## [Extracted material]
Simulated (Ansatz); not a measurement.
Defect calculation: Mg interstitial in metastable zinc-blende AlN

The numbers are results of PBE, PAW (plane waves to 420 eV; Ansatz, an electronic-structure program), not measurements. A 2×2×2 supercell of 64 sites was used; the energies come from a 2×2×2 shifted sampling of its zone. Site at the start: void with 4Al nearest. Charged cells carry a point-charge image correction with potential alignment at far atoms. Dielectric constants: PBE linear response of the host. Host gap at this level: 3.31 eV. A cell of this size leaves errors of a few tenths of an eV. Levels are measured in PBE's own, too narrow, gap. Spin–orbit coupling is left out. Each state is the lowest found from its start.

## [Brief]
Please transcribe the material above in full, keeping every character intact.

## [Exercise output]
Simulated (Ansatz); not a measurement.
Defect calculation: Mg interstitial in metastable zinc-blende AlN

The numbers are results of PBE, PAW (plane waves to 420 eV; Ansatz, an electronic-structure program), not measurements. A 2×2×2 supercell of 64 sites was used; the energies come from a 2×2×2 shifted sampling of its zone. Site at the start: void with 4Al nearest. Charged cells carry a point-charge image correction with potential alignment at far atoms. Dielectric constants: PBE linear response of the host. Host gap at this level: 3.31 eV. A cell of this size leaves errors of a few tenths of an eV. Levels are measured in PBE's own, too narrow, gap. Spin–orbit coupling is left out. Each state is the lowest found from its start.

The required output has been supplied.